*** Extracted records Section Begins ***
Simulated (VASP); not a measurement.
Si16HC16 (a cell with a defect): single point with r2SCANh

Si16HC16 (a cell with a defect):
*** Extracted records Section Ends ***

- [Work instruction] In full and verbatim, transcribe the data.

- [Answer area]
Simulated (VASP); not a measurement.
Si16HC16 (a cell with a defect): single point with r2SCANh

Si16HC16 (a cell with a defect):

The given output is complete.